——————

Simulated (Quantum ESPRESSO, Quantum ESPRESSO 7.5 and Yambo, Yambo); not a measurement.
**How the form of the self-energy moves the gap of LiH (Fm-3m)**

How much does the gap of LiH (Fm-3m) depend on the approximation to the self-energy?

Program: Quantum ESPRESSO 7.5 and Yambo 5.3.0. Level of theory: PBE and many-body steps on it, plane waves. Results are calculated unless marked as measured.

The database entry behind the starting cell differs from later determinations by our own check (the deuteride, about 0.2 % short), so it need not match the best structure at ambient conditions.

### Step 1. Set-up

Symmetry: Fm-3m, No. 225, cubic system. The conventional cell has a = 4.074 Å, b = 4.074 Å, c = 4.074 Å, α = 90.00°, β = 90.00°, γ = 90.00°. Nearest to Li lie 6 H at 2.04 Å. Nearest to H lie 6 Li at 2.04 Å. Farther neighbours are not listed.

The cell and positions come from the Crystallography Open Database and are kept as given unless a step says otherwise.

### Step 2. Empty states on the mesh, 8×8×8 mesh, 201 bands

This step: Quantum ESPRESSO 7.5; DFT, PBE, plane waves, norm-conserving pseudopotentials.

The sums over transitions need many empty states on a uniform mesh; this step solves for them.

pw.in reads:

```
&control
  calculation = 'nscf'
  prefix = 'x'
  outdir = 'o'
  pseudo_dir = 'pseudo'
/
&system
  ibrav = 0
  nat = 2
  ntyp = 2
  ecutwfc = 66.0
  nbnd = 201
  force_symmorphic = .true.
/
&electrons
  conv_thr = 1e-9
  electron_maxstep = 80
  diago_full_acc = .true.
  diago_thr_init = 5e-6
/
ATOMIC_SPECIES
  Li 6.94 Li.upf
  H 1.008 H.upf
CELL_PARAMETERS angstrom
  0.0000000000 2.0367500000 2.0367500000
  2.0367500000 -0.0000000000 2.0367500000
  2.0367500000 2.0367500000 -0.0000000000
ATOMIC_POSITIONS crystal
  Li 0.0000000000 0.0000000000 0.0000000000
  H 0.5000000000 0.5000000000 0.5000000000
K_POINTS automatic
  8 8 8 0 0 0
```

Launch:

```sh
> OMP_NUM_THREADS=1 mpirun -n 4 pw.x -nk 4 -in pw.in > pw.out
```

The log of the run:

——————

=== Work request ===
Your output should be the listing's lines, exact and complete, from its first line to the line that contains "How much does", inclusive.

=== Exercise response ===
Simulated (Quantum ESPRESSO, Quantum ESPRESSO 7.5 and Yambo, Yambo); not a measurement.
**How the form of the self-energy moves the gap of LiH (Fm-3m)**

How much does the gap of LiH (Fm-3m) depend on the approximation to the self-energy?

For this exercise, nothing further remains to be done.